## ACTIVITY
Could you output all of the records below exactly as they appear?

***

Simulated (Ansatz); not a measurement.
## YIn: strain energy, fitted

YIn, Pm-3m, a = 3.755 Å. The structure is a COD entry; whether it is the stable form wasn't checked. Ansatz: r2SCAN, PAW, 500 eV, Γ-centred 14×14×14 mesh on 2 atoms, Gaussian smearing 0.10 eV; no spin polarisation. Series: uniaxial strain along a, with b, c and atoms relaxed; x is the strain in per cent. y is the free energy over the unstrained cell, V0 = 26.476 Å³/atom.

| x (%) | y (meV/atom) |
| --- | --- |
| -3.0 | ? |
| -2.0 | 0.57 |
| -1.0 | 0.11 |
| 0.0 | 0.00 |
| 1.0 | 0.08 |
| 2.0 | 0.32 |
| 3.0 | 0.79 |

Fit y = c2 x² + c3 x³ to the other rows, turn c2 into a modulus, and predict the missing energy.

***

## WRITTEN RESPONSE
Simulated (Ansatz); not a measurement.
## YIn: strain energy, fitted

YIn, Pm-3m, a = 3.755 Å. The structure is a COD entry; whether it is the stable form wasn't checked. Ansatz: r2SCAN, PAW, 500 eV, Γ-centred 14×14×14 mesh on 2 atoms, Gaussian smearing 0.10 eV; no spin polarisation. Series: uniaxial strain along a, with b, c and atoms relaxed; x is the strain in per cent. y is the free energy over the unstrained cell, V0 = 26.476 Å³/atom.

| x (%) | y (meV/atom) |
| --- | --- |
| -3.0 | ? |
| -2.0 | 0.57 |
| -1.0 | 0.11 |
| 0.0 | 0.00 |
| 1.0 | 0.08 |
| 2.0 | 0.32 |
| 3.0 | 0.79 |

Fit y = c2 x² + c3 x³ to the other rows, turn c2 into a modulus, and predict the missing energy.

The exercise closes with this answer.